........

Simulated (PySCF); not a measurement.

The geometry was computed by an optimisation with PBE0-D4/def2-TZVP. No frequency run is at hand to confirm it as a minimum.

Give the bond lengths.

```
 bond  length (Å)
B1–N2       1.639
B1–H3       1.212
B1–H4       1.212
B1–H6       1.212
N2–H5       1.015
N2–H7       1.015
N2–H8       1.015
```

........

[WORK ITEM]:
Return everything in the records. Keep each line exactly as written.

[ANSWER BOX]:
Simulated (PySCF); not a measurement.

The geometry was computed by an optimisation with PBE0-D4/def2-TZVP. No frequency run is at hand to confirm it as a minimum.

Give the bond lengths.

```
 bond  length (Å)
B1–N2       1.639
B1–H3       1.212
B1–H4       1.212
B1–H6       1.212
N2–H5       1.015
N2–H7       1.015
N2–H8       1.015
```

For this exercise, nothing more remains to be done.